### GIVEN RECORDS
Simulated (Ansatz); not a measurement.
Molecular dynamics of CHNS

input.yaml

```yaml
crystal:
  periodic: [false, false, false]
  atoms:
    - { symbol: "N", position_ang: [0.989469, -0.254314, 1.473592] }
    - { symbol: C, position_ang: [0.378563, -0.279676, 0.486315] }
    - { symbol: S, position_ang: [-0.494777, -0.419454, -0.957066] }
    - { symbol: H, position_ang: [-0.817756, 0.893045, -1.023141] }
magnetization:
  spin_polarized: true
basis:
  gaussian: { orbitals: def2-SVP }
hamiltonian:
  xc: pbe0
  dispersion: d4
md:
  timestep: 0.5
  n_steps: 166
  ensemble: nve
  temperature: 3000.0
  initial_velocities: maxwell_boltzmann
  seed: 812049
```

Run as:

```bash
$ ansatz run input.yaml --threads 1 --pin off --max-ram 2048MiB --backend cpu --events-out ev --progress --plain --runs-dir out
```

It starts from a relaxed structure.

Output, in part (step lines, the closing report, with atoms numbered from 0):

### WORK TASK
An accurate, complete transcription of the records above is needed.

### WRITTEN ANSWER
Simulated (Ansatz); not a measurement.
Molecular dynamics of CHNS

input.yaml

```yaml
crystal:
  periodic: [false, false, false]
  atoms:
    - { symbol: "N", position_ang: [0.989469, -0.254314, 1.473592] }
    - { symbol: C, position_ang: [0.378563, -0.279676, 0.486315] }
    - { symbol: S, position_ang: [-0.494777, -0.419454, -0.957066] }
    - { symbol: H, position_ang: [-0.817756, 0.893045, -1.023141] }
magnetization:
  spin_polarized: true
basis:
  gaussian: { orbitals: def2-SVP }
hamiltonian:
  xc: pbe0
  dispersion: d4
md:
  timestep: 0.5
  n_steps: 166
  ensemble: nve
  temperature: 3000.0
  initial_velocities: maxwell_boltzmann
  seed: 812049
```

Run as:

```bash
$ ansatz run input.yaml --threads 1 --pin off --max-ram 2048MiB --backend cpu --events-out ev --progress --plain --runs-dir out
```

It starts from a relaxed structure.

Output, in part (step lines, the closing report, with atoms numbered from 0):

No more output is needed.